▼▼▼

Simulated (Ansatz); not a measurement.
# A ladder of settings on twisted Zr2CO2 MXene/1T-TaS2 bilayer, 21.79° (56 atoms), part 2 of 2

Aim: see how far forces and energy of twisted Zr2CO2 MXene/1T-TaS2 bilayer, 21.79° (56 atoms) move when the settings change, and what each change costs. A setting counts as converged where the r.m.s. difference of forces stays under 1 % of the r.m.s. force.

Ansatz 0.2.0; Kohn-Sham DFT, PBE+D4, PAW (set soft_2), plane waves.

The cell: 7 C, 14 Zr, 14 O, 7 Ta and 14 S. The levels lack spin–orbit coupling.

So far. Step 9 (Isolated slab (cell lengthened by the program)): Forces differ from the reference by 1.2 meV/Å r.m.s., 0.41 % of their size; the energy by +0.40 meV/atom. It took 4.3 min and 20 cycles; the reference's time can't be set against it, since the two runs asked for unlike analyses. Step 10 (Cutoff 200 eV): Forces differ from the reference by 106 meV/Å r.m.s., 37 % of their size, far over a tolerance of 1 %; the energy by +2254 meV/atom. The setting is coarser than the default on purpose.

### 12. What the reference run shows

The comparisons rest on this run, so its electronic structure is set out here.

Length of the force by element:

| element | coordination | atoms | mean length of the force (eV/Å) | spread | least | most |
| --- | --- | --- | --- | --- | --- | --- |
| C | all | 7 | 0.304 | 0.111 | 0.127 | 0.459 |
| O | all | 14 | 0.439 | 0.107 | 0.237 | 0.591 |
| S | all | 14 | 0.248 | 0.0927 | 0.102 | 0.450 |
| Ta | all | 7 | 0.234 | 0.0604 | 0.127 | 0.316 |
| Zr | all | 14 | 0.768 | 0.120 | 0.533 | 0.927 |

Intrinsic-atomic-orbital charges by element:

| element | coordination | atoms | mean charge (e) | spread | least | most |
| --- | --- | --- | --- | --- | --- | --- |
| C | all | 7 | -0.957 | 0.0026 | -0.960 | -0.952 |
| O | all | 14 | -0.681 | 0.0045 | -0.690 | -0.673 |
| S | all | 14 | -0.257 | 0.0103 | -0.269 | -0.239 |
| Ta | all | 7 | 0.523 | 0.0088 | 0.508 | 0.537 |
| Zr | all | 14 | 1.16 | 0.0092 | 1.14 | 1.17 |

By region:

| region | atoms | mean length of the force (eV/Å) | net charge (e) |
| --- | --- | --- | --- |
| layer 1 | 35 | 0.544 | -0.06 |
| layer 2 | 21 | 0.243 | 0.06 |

▲▲▲

Keeping every character as it is, restate the lines above that run from the line with "-0.690 | -0.673 |" through the line with "net charge (e) |", both included, and nothing else.

| O | all | 14 | -0.681 | 0.0045 | -0.690 | -0.673 |
| S | all | 14 | -0.257 | 0.0103 | -0.269 | -0.239 |
| Ta | all | 7 | 0.523 | 0.0088 | 0.508 | 0.537 |
| Zr | all | 14 | 1.16 | 0.0092 | 1.14 | 1.17 |

By region:

| region | atoms | mean length of the force (eV/Å) | net charge (e) |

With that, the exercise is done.